### Activity
Output nothing but the lines from the first line of the entries to the line with "Methods, by column", inclusive, exactly as they read.

### Data for review
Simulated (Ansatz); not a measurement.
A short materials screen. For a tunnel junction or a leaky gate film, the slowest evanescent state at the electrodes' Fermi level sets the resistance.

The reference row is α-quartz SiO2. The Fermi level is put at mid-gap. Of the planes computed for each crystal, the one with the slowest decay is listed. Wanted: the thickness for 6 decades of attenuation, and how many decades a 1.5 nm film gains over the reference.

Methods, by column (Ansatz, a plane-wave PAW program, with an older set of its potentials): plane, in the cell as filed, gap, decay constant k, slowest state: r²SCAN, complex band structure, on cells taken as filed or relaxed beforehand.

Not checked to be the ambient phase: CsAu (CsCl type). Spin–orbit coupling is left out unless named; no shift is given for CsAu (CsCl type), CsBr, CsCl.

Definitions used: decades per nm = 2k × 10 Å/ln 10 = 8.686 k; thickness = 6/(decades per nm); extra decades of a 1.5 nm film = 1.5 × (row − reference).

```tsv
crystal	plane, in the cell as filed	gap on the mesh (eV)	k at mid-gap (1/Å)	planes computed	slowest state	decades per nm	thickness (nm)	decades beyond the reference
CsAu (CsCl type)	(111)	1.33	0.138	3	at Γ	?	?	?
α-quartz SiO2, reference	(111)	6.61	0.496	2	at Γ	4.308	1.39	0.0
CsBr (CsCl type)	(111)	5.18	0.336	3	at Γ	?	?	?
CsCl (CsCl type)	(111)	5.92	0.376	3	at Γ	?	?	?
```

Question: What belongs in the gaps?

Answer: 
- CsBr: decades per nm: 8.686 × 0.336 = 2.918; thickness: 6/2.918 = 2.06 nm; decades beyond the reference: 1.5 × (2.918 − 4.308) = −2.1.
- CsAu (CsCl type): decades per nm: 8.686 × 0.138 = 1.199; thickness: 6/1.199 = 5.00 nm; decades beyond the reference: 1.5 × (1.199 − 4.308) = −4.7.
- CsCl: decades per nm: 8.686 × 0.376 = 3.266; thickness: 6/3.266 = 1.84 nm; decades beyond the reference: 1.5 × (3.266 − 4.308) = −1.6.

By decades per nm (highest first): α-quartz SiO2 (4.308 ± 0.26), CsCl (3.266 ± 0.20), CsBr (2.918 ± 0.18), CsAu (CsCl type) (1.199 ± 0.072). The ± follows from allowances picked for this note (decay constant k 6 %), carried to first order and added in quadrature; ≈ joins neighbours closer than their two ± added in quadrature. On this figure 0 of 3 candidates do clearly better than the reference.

### Worked solution
Simulated (Ansatz); not a measurement.
A short materials screen. For a tunnel junction or a leaky gate film, the slowest evanescent state at the electrodes' Fermi level sets the resistance.

The reference row is α-quartz SiO2. The Fermi level is put at mid-gap. Of the planes computed for each crystal, the one with the slowest decay is listed. Wanted: the thickness for 6 decades of attenuation, and how many decades a 1.5 nm film gains over the reference.

Methods, by column (Ansatz, a plane-wave PAW program, with an older set of its potentials): plane, in the cell as filed, gap, decay constant k, slowest state: r²SCAN, complex band structure, on cells taken as filed or relaxed beforehand.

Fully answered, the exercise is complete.